Study material
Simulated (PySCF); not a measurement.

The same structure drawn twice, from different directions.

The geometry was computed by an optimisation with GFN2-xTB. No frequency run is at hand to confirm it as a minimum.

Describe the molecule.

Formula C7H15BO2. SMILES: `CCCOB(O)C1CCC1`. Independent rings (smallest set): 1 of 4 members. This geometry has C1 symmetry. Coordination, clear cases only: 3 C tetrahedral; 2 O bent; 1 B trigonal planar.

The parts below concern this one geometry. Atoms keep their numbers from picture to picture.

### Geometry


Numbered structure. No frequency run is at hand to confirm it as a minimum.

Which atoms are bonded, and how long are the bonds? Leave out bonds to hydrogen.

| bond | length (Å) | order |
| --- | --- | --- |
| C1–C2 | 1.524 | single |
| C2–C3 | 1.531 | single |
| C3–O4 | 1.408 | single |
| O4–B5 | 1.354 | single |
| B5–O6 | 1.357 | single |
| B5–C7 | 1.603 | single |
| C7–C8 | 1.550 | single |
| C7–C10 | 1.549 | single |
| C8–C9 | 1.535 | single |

Requirement
Can you give every line above again, exactly as written?

Answer box
Simulated (PySCF); not a measurement.

The same structure drawn twice, from different directions.

The geometry was computed by an optimisation with GFN2-xTB. No frequency run is at hand to confirm it as a minimum.

Describe the molecule.

Formula C7H15BO2. SMILES: `CCCOB(O)C1CCC1`. Independent rings (smallest set): 1 of 4 members. This geometry has C1 symmetry. Coordination, clear cases only: 3 C tetrahedral; 2 O bent; 1 B trigonal planar.

The parts below concern this one geometry. Atoms keep their numbers from picture to picture.

### Geometry


Numbered structure. No frequency run is at hand to confirm it as a minimum.

Which atoms are bonded, and how long are the bonds? Leave out bonds to hydrogen.

| bond | length (Å) | order |
| --- | --- | --- |
| C1–C2 | 1.524 | single |
| C2–C3 | 1.531 | single |
| C3–O4 | 1.408 | single |
| O4–B5 | 1.354 | single |
| B5–O6 | 1.357 | single |
| B5–C7 | 1.603 | single |
| C7–C8 | 1.550 | single |
| C7–C10 | 1.549 | single |
| C8–C9 | 1.535 | single |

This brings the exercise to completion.